Beginning at the top of the listing, repeat each line exactly until the line with "Q: How do the" has been repeated too.

Listed records -
-- -- --

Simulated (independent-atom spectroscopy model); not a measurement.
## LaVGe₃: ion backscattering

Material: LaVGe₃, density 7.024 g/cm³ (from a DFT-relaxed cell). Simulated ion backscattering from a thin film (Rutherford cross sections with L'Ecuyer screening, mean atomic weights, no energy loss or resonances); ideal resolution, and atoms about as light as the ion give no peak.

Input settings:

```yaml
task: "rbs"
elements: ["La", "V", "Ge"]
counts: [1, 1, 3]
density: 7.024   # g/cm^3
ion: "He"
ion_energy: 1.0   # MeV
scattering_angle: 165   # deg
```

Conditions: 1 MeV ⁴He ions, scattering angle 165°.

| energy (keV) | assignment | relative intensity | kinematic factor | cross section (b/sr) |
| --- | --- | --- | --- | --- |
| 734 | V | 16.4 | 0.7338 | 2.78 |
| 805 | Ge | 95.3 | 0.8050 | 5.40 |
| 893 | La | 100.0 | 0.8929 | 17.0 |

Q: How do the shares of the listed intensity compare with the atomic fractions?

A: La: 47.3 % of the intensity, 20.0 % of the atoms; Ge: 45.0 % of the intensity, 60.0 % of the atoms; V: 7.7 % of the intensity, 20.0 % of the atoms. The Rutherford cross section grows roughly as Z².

-- -- --

Exercise response -
Simulated (independent-atom spectroscopy model); not a measurement.
## LaVGe₃: ion backscattering

Material: LaVGe₃, density 7.024 g/cm³ (from a DFT-relaxed cell). Simulated ion backscattering from a thin film (Rutherford cross sections with L'Ecuyer screening, mean atomic weights, no energy loss or resonances); ideal resolution, and atoms about as light as the ion give no peak.

Input settings:

```yaml
task: "rbs"
elements: ["La", "V", "Ge"]
counts: [1, 1, 3]
density: 7.024   # g/cm^3
ion: "He"
ion_energy: 1.0   # MeV
scattering_angle: 165   # deg
```

Conditions: 1 MeV ⁴He ions, scattering angle 165°.

| energy (keV) | assignment | relative intensity | kinematic factor | cross section (b/sr) |
| --- | --- | --- | --- | --- |
| 734 | V | 16.4 | 0.7338 | 2.78 |
| 805 | Ge | 95.3 | 0.8050 | 5.40 |
| 893 | La | 100.0 | 0.8929 | 17.0 |

Q: How do the shares of the listed intensity compare with the atomic fractions?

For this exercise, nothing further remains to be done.